# Work item
Your answer should be the lines below from the one holding "The results are computed with BAGEL 1.2.2." through the one holding "energy at FCI/STO-3G (density fitting with qzvpp-jkfit)**", copied exactly and with nothing else.

# Extracted material

****

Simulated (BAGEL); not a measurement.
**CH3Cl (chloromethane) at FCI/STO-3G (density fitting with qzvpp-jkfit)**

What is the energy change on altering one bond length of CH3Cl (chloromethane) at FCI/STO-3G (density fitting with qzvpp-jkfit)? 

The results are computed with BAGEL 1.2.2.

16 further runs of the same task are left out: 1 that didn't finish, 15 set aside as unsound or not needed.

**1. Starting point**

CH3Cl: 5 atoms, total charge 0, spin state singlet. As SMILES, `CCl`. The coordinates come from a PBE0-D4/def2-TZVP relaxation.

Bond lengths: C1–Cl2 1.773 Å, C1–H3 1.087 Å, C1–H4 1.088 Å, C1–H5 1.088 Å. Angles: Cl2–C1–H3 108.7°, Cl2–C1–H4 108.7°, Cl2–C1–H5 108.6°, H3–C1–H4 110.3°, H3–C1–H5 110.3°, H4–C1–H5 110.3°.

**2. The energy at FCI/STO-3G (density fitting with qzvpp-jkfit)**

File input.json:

****

# Response box
The results are computed with BAGEL 1.2.2.

16 further runs of the same task are left out: 1 that didn't finish, 15 set aside as unsound or not needed.

**1. Starting point**

CH3Cl: 5 atoms, total charge 0, spin state singlet. As SMILES, `CCl`. The coordinates come from a PBE0-D4/def2-TZVP relaxation.

Bond lengths: C1–Cl2 1.773 Å, C1–H3 1.087 Å, C1–H4 1.088 Å, C1–H5 1.088 Å. Angles: Cl2–C1–H3 108.7°, Cl2–C1–H4 108.7°, Cl2–C1–H5 108.6°, H3–C1–H4 110.3°, H3–C1–H5 110.3°, H4–C1–H5 110.3°.

**2. The energy at FCI/STO-3G (density fitting with qzvpp-jkfit)**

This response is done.